Given records.
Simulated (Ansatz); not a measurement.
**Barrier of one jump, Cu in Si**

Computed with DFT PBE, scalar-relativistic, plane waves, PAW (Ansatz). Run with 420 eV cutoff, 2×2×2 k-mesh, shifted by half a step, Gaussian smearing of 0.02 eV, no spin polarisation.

Requirement.
Each record above needs to be transcribed word for word.

Task answer.
Simulated (Ansatz); not a measurement.
**Barrier of one jump, Cu in Si**

Computed with DFT PBE, scalar-relativistic, plane waves, PAW (Ansatz). Run with 420 eV cutoff, 2×2×2 k-mesh, shifted by half a step, Gaussian smearing of 0.02 eV, no spin polarisation.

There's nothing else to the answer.